* TASK ITEM
Copy the lines below exactly. Start at the first and finish with the line containing "-4.71 | 12.9 |".

----------
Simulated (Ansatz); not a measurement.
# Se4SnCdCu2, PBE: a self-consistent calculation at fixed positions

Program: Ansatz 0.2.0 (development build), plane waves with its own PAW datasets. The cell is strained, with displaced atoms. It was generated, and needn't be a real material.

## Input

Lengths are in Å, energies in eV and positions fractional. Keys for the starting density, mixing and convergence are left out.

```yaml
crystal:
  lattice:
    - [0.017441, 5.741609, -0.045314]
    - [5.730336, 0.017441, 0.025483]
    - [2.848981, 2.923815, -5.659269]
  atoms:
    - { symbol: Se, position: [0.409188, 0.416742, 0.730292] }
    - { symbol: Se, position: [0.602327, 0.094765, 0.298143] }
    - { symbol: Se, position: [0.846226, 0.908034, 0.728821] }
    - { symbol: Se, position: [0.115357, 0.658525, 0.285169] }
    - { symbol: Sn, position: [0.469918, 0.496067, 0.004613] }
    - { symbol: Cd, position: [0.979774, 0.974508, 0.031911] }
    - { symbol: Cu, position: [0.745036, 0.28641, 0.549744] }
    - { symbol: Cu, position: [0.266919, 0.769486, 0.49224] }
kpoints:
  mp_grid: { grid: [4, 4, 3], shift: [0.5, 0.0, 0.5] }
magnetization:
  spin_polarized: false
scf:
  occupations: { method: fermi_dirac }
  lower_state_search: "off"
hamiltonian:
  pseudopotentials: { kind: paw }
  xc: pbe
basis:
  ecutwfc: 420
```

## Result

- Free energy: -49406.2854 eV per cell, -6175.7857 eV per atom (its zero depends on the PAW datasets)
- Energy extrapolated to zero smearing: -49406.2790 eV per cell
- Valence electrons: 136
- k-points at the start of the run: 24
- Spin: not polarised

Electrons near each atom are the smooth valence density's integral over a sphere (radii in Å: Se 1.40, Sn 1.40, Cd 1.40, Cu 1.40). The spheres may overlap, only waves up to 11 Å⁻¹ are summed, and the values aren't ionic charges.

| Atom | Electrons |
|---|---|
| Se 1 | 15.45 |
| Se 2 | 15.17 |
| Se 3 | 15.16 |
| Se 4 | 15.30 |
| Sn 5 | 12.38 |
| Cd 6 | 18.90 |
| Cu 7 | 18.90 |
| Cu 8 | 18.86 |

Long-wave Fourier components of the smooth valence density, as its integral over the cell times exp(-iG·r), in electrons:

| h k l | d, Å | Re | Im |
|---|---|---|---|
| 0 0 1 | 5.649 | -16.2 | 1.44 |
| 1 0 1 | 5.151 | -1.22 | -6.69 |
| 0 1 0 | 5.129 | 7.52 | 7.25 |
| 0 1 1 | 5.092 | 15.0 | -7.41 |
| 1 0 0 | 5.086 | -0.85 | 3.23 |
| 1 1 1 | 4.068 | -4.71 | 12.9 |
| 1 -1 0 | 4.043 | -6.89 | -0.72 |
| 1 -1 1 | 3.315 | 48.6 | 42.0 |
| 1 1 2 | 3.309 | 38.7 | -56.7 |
----------

* REPLY
Simulated (Ansatz); not a measurement.
# Se4SnCdCu2, PBE: a self-consistent calculation at fixed positions

Program: Ansatz 0.2.0 (development build), plane waves with its own PAW datasets. The cell is strained, with displaced atoms. It was generated, and needn't be a real material.

## Input

Lengths are in Å, energies in eV and positions fractional. Keys for the starting density, mixing and convergence are left out.

```yaml
crystal:
  lattice:
    - [0.017441, 5.741609, -0.045314]
    - [5.730336, 0.017441, 0.025483]
    - [2.848981, 2.923815, -5.659269]
  atoms:
    - { symbol: Se, position: [0.409188, 0.416742, 0.730292] }
    - { symbol: Se, position: [0.602327, 0.094765, 0.298143] }
    - { symbol: Se, position: [0.846226, 0.908034, 0.728821] }
    - { symbol: Se, position: [0.115357, 0.658525, 0.285169] }
    - { symbol: Sn, position: [0.469918, 0.496067, 0.004613] }
    - { symbol: Cd, position: [0.979774, 0.974508, 0.031911] }
    - { symbol: Cu, position: [0.745036, 0.28641, 0.549744] }
    - { symbol: Cu, position: [0.266919, 0.769486, 0.49224] }
kpoints:
  mp_grid: { grid: [4, 4, 3], shift: [0.5, 0.0, 0.5] }
magnetization:
  spin_polarized: false
scf:
  occupations: { method: fermi_dirac }
  lower_state_search: "off"
hamiltonian:
  pseudopotentials: { kind: paw }
  xc: pbe
basis:
  ecutwfc: 420
```

## Result

- Free energy: -49406.2854 eV per cell, -6175.7857 eV per atom (its zero depends on the PAW datasets)
- Energy extrapolated to zero smearing: -49406.2790 eV per cell
- Valence electrons: 136
- k-points at the start of the run: 24
- Spin: not polarised

Electrons near each atom are the smooth valence density's integral over a sphere (radii in Å: Se 1.40, Sn 1.40, Cd 1.40, Cu 1.40). The spheres may overlap, only waves up to 11 Å⁻¹ are summed, and the values aren't ionic charges.

| Atom | Electrons |
|---|---|
| Se 1 | 15.45 |
| Se 2 | 15.17 |
| Se 3 | 15.16 |
| Se 4 | 15.30 |
| Sn 5 | 12.38 |
| Cd 6 | 18.90 |
| Cu 7 | 18.90 |
| Cu 8 | 18.86 |

Long-wave Fourier components of the smooth valence density, as its integral over the cell times exp(-iG·r), in electrons:

| h k l | d, Å | Re | Im |
|---|---|---|---|
| 0 0 1 | 5.649 | -16.2 | 1.44 |
| 1 0 1 | 5.151 | -1.22 | -6.69 |
| 0 1 0 | 5.129 | 7.52 | 7.25 |
| 0 1 1 | 5.092 | 15.0 | -7.41 |
| 1 0 0 | 5.086 | -0.85 | 3.23 |
| 1 1 1 | 4.068 | -4.71 | 12.9 |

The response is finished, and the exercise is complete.